* Action item *
For the listing below, return the line containing "Two geometries of", the line containing "Question: Which geometry", and all lines in between, exactly as written and nothing else.

* Dataset entries *
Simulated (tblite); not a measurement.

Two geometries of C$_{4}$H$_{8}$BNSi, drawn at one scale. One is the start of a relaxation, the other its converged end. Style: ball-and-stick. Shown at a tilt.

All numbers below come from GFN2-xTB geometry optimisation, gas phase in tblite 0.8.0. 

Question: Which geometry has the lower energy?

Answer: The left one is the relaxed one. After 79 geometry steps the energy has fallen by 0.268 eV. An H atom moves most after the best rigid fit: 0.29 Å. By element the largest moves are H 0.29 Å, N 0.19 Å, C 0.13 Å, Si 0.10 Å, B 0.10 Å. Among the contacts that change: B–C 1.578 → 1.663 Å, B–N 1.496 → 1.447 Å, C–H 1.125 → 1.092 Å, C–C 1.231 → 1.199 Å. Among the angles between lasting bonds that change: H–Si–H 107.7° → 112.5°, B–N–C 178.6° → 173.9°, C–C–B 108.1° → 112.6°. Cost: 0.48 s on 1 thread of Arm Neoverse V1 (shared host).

* Your response *
Two geometries of C$_{4}$H$_{8}$BNSi, drawn at one scale. One is the start of a relaxation, the other its converged end. Style: ball-and-stick. Shown at a tilt.

All numbers below come from GFN2-xTB geometry optimisation, gas phase in tblite 0.8.0. 

Question: Which geometry has the lower energy?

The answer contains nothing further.